◆ ◆ ◆ ◆ ◆

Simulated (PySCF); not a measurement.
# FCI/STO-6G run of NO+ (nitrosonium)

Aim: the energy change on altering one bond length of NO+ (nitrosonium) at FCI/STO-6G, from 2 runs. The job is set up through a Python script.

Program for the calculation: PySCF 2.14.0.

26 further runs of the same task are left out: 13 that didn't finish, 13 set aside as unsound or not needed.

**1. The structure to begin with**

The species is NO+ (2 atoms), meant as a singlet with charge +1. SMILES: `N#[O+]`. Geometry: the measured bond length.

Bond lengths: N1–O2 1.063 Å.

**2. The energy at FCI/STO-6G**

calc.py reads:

◆ ◆ ◆ ◆ ◆

■ Exercise
Reproduce every entry exactly, with nothing added or dropped.

■ Answer box
Simulated (PySCF); not a measurement.
# FCI/STO-6G run of NO+ (nitrosonium)

Aim: the energy change on altering one bond length of NO+ (nitrosonium) at FCI/STO-6G, from 2 runs. The job is set up through a Python script.

Program for the calculation: PySCF 2.14.0.

26 further runs of the same task are left out: 13 that didn't finish, 13 set aside as unsound or not needed.

**1. The structure to begin with**

The species is NO+ (2 atoms), meant as a singlet with charge +1. SMILES: `N#[O+]`. Geometry: the measured bond length.

Bond lengths: N1–O2 1.063 Å.

**2. The energy at FCI/STO-6G**

calc.py reads:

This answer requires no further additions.